_Entries supplied_
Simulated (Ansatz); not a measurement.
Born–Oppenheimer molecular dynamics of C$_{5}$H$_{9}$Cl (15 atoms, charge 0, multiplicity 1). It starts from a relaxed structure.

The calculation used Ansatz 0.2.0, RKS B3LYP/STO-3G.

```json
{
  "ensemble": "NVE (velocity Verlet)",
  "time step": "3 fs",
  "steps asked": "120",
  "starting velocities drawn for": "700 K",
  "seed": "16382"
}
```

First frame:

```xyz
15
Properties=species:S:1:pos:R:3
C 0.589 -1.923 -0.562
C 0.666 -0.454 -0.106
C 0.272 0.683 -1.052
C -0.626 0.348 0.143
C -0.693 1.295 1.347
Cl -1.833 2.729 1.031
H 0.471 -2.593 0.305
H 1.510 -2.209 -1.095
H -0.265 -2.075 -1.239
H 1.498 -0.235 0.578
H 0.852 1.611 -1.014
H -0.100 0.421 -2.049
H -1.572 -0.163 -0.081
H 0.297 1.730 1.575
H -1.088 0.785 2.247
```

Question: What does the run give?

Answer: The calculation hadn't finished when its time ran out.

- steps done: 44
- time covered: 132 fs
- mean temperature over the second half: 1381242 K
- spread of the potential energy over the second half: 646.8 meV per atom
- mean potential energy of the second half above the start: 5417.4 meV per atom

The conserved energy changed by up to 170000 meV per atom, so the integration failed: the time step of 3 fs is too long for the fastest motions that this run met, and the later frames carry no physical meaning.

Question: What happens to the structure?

_Action item_
Within the material above, copy exactly the lines from the line that holds "- mean potential" up to and including the line that holds "The conserved energy".

_Answer space_
- mean potential energy of the second half above the start: 5417.4 meV per atom

The conserved energy changed by up to 170000 meV per atom, so the integration failed: the time step of 3 fs is too long for the fastest motions that this run met, and the later frames carry no physical meaning.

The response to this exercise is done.